--- PROVIDED MATERIAL Enclosed Below ---
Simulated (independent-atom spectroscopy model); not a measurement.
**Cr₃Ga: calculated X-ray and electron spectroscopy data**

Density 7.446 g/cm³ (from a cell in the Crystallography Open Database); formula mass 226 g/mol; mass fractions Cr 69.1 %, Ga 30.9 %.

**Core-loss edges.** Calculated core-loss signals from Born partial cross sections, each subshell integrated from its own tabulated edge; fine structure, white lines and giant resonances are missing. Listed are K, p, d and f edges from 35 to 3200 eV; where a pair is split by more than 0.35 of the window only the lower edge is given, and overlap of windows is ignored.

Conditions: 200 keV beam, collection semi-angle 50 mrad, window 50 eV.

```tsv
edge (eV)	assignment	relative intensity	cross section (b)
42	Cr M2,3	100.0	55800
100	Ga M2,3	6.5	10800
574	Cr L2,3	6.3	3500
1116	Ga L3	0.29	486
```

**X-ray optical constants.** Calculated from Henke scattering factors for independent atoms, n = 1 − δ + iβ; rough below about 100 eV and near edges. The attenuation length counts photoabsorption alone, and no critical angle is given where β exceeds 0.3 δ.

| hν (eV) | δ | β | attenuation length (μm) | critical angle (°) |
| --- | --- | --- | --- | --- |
--- End of Enclosed PROVIDED MATERIAL ---

§ ACTIVITY
Without skipping anything, transcribe every line above exactly.

§ TASK ANSWER
Simulated (independent-atom spectroscopy model); not a measurement.
**Cr₃Ga: calculated X-ray and electron spectroscopy data**

Density 7.446 g/cm³ (from a cell in the Crystallography Open Database); formula mass 226 g/mol; mass fractions Cr 69.1 %, Ga 30.9 %.

**Core-loss edges.** Calculated core-loss signals from Born partial cross sections, each subshell integrated from its own tabulated edge; fine structure, white lines and giant resonances are missing. Listed are K, p, d and f edges from 35 to 3200 eV; where a pair is split by more than 0.35 of the window only the lower edge is given, and overlap of windows is ignored.

Conditions: 200 keV beam, collection semi-angle 50 mrad, window 50 eV.

```tsv
edge (eV)	assignment	relative intensity	cross section (b)
42	Cr M2,3	100.0	55800
100	Ga M2,3	6.5	10800
574	Cr L2,3	6.3	3500
1116	Ga L3	0.29	486
```

**X-ray optical constants.** Calculated from Henke scattering factors for independent atoms, n = 1 − δ + iβ; rough below about 100 eV and near edges. The attenuation length counts photoabsorption alone, and no critical angle is given where β exceeds 0.3 δ.

| hν (eV) | δ | β | attenuation length (μm) | critical angle (°) |
| --- | --- | --- | --- | --- |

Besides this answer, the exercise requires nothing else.